■ Given information ■
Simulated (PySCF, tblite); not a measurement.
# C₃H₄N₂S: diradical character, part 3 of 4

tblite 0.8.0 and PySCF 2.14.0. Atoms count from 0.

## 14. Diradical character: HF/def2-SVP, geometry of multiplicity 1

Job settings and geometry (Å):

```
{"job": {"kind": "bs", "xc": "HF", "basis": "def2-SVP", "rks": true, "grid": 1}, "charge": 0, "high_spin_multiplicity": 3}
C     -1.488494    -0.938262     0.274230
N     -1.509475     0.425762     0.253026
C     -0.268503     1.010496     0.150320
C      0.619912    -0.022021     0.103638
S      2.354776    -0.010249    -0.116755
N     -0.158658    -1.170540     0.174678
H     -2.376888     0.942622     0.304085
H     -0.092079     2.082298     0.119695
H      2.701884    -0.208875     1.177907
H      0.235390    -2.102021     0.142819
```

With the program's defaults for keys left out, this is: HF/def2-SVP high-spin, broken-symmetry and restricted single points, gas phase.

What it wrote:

■ Assigned task ■
From the first line of the entries above to the line with "With the program's", please return every line exactly, keeping both ends.

■ Reply ■
Simulated (PySCF, tblite); not a measurement.
# C₃H₄N₂S: diradical character, part 3 of 4

tblite 0.8.0 and PySCF 2.14.0. Atoms count from 0.

## 14. Diradical character: HF/def2-SVP, geometry of multiplicity 1

Job settings and geometry (Å):

```
{"job": {"kind": "bs", "xc": "HF", "basis": "def2-SVP", "rks": true, "grid": 1}, "charge": 0, "high_spin_multiplicity": 3}
C     -1.488494    -0.938262     0.274230
N     -1.509475     0.425762     0.253026
C     -0.268503     1.010496     0.150320
C      0.619912    -0.022021     0.103638
S      2.354776    -0.010249    -0.116755
N     -0.158658    -1.170540     0.174678
H     -2.376888     0.942622     0.304085
H     -0.092079     2.082298     0.119695
H      2.701884    -0.208875     1.177907
H      0.235390    -2.102021     0.142819
```

With the program's defaults for keys left out, this is: HF/def2-SVP high-spin, broken-symmetry and restricted single points, gas phase.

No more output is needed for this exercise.